+===+
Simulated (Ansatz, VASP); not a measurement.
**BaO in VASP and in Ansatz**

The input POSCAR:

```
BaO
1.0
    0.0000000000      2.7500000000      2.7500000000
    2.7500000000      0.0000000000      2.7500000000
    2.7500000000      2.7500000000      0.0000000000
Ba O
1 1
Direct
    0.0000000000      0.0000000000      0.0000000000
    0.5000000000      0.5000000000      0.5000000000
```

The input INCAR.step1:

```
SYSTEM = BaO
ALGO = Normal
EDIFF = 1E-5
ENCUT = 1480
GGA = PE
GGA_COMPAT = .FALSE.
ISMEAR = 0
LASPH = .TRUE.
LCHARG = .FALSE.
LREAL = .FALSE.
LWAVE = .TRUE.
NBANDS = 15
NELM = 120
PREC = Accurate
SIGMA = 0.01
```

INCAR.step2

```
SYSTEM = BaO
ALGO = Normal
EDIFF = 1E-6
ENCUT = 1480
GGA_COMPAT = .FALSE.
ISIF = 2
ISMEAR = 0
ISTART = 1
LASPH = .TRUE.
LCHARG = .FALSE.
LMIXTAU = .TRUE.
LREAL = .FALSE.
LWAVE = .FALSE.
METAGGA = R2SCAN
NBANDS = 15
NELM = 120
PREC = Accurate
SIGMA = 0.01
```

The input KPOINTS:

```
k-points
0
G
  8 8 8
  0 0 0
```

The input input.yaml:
+===+

The whole of the data above must be given again, unaltered and complete.

Simulated (Ansatz, VASP); not a measurement.
**BaO in VASP and in Ansatz**

The input POSCAR:

```
BaO
1.0
    0.0000000000      2.7500000000      2.7500000000
    2.7500000000      0.0000000000      2.7500000000
    2.7500000000      2.7500000000      0.0000000000
Ba O
1 1
Direct
    0.0000000000      0.0000000000      0.0000000000
    0.5000000000      0.5000000000      0.5000000000
```

The input INCAR.step1:

```
SYSTEM = BaO
ALGO = Normal
EDIFF = 1E-5
ENCUT = 1480
GGA = PE
GGA_COMPAT = .FALSE.
ISMEAR = 0
LASPH = .TRUE.
LCHARG = .FALSE.
LREAL = .FALSE.
LWAVE = .TRUE.
NBANDS = 15
NELM = 120
PREC = Accurate
SIGMA = 0.01
```

INCAR.step2

```
SYSTEM = BaO
ALGO = Normal
EDIFF = 1E-6
ENCUT = 1480
GGA_COMPAT = .FALSE.
ISIF = 2
ISMEAR = 0
ISTART = 1
LASPH = .TRUE.
LCHARG = .FALSE.
LMIXTAU = .TRUE.
LREAL = .FALSE.
LWAVE = .FALSE.
METAGGA = R2SCAN
NBANDS = 15
NELM = 120
PREC = Accurate
SIGMA = 0.01
```

The input KPOINTS:

```
k-points
0
G
  8 8 8
  0 0 0
```

The input input.yaml:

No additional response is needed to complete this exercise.